__WORK TASK__
Write out all the data again, exactly.

__RECORDS SHOWN__
◆ ◆ ◆ ◆

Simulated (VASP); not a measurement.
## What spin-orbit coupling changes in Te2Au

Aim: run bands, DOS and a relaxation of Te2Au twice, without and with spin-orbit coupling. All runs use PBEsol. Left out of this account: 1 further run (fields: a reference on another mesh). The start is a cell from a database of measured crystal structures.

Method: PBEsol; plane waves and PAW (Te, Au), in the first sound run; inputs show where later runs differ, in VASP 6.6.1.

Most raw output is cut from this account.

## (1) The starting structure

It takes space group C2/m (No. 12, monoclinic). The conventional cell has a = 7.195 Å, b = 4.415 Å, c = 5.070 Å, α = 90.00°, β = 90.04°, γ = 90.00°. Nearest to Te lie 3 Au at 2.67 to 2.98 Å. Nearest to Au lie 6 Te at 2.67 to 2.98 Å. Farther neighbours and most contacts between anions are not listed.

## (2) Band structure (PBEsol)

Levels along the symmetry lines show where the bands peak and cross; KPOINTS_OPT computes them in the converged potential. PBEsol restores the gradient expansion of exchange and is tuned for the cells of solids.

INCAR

◆ ◆ ◆ ◆

__TASK OUTPUT__
Simulated (VASP); not a measurement.
## What spin-orbit coupling changes in Te2Au

Aim: run bands, DOS and a relaxation of Te2Au twice, without and with spin-orbit coupling. All runs use PBEsol. Left out of this account: 1 further run (fields: a reference on another mesh). The start is a cell from a database of measured crystal structures.

Method: PBEsol; plane waves and PAW (Te, Au), in the first sound run; inputs show where later runs differ, in VASP 6.6.1.

Most raw output is cut from this account.

## (1) The starting structure

It takes space group C2/m (No. 12, monoclinic). The conventional cell has a = 7.195 Å, b = 4.415 Å, c = 5.070 Å, α = 90.00°, β = 90.04°, γ = 90.00°. Nearest to Te lie 3 Au at 2.67 to 2.98 Å. Nearest to Au lie 6 Te at 2.67 to 2.98 Å. Farther neighbours and most contacts between anions are not listed.

## (2) Band structure (PBEsol)

Levels along the symmetry lines show where the bands peak and cross; KPOINTS_OPT computes them in the converged potential. PBEsol restores the gradient expansion of exchange and is tuned for the cells of solids.

INCAR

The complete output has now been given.